Brief: Line by line, restate the listing below without any change.

Given entries:
+ + +

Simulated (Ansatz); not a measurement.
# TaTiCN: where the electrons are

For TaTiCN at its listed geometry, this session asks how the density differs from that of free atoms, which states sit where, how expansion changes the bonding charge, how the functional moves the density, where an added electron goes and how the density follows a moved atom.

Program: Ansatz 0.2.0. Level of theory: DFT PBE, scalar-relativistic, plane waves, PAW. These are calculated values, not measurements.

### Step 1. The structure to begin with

+ + +

Result:
Simulated (Ansatz); not a measurement.
# TaTiCN: where the electrons are

For TaTiCN at its listed geometry, this session asks how the density differs from that of free atoms, which states sit where, how expansion changes the bonding charge, how the functional moves the density, where an added electron goes and how the density follows a moved atom.

Program: Ansatz 0.2.0. Level of theory: DFT PBE, scalar-relativistic, plane waves, PAW. These are calculated values, not measurements.

### Step 1. The structure to begin with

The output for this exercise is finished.